____________
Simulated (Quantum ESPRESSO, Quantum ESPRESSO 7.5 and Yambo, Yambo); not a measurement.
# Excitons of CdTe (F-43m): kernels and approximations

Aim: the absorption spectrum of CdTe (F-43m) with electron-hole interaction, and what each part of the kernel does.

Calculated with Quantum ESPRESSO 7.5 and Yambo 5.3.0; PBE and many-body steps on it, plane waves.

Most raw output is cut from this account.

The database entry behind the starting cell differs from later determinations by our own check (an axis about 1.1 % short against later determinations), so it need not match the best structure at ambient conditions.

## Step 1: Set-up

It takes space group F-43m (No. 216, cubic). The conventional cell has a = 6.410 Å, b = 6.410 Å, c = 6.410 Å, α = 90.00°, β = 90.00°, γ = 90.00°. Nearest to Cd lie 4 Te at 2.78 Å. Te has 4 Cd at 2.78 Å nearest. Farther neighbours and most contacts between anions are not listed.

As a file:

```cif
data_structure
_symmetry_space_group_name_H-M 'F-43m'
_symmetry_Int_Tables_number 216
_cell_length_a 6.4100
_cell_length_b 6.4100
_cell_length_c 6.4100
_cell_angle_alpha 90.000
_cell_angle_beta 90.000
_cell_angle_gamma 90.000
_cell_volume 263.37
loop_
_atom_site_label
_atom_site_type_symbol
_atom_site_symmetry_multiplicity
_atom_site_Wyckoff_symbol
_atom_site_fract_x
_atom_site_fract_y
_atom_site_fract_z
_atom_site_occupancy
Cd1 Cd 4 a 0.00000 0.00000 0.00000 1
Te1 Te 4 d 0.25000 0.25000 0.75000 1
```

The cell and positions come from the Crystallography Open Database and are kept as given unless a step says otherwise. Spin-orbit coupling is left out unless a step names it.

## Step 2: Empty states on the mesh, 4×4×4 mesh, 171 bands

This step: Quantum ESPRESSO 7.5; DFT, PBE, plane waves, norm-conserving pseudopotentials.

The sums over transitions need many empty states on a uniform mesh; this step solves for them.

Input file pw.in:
____________

◆ Work instruction ◆
Stopping at the line containing "The database entry", please repeat exactly every line from the very start of the entries, that line included, and nothing more.

◆ Written reply ◆
Simulated (Quantum ESPRESSO, Quantum ESPRESSO 7.5 and Yambo, Yambo); not a measurement.
# Excitons of CdTe (F-43m): kernels and approximations

Aim: the absorption spectrum of CdTe (F-43m) with electron-hole interaction, and what each part of the kernel does.

Calculated with Quantum ESPRESSO 7.5 and Yambo 5.3.0; PBE and many-body steps on it, plane waves.

Most raw output is cut from this account.

The database entry behind the starting cell differs from later determinations by our own check (an axis about 1.1 % short against later determinations), so it need not match the best structure at ambient conditions.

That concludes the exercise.